-- Listed records follows --

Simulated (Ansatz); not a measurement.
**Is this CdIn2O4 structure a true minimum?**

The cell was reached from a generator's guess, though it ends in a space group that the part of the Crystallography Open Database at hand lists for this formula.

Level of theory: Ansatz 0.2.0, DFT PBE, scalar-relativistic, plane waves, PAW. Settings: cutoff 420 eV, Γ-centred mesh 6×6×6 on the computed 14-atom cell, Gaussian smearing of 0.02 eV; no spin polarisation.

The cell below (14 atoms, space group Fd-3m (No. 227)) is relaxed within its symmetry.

-- Listed records concluded --

▶ _Requirement_
Word for word, reproduce the listing above from its start up to and including the line that has "Level of theory: Ansatz". Give only those lines.

▶ _Written answer_
Simulated (Ansatz); not a measurement.
**Is this CdIn2O4 structure a true minimum?**

The cell was reached from a generator's guess, though it ends in a space group that the part of the Crystallography Open Database at hand lists for this formula.

Level of theory: Ansatz 0.2.0, DFT PBE, scalar-relativistic, plane waves, PAW. Settings: cutoff 420 eV, Γ-centred mesh 6×6×6 on the computed 14-atom cell, Gaussian smearing of 0.02 eV; no spin polarisation.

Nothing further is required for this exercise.